## [EXERCISE]
Starting at the top of the records, output every line through the one that contains "Answer: 104 of 2744.", keeping each exactly as it appears.

## [RAW DATA]

========================================================================

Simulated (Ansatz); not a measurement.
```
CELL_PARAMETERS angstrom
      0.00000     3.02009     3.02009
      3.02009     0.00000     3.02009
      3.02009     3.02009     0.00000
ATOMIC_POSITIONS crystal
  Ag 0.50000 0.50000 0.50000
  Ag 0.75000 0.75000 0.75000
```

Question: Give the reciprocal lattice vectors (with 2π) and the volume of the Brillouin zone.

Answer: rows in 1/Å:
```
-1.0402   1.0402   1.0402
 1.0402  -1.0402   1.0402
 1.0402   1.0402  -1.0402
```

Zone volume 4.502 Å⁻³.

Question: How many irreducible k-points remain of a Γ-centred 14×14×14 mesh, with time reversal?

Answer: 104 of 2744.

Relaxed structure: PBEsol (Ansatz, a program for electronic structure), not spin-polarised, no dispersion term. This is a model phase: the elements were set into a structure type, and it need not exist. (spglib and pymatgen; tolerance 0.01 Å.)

========================================================================

## [WRITTEN REPLY]
Simulated (Ansatz); not a measurement.
```
CELL_PARAMETERS angstrom
      0.00000     3.02009     3.02009
      3.02009     0.00000     3.02009
      3.02009     3.02009     0.00000
ATOMIC_POSITIONS crystal
  Ag 0.50000 0.50000 0.50000
  Ag 0.75000 0.75000 0.75000
```

Question: Give the reciprocal lattice vectors (with 2π) and the volume of the Brillouin zone.

Answer: rows in 1/Å:
```
-1.0402   1.0402   1.0402
 1.0402  -1.0402   1.0402
 1.0402   1.0402  -1.0402
```

Zone volume 4.502 Å⁻³.

Question: How many irreducible k-points remain of a Γ-centred 14×14×14 mesh, with time reversal?

Answer: 104 of 2744.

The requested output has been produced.